— Data shown —
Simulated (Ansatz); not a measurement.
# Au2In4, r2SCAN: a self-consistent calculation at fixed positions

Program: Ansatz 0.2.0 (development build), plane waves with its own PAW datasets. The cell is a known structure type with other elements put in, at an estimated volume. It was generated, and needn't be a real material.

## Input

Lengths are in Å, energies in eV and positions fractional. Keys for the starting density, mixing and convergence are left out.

— Required action —
Once you have read the entries, write them out again without altering a single character.

— Reply —
Simulated (Ansatz); not a measurement.
# Au2In4, r2SCAN: a self-consistent calculation at fixed positions

Program: Ansatz 0.2.0 (development build), plane waves with its own PAW datasets. The cell is a known structure type with other elements put in, at an estimated volume. It was generated, and needn't be a real material.

## Input

Lengths are in Å, energies in eV and positions fractional. Keys for the starting density, mixing and convergence are left out.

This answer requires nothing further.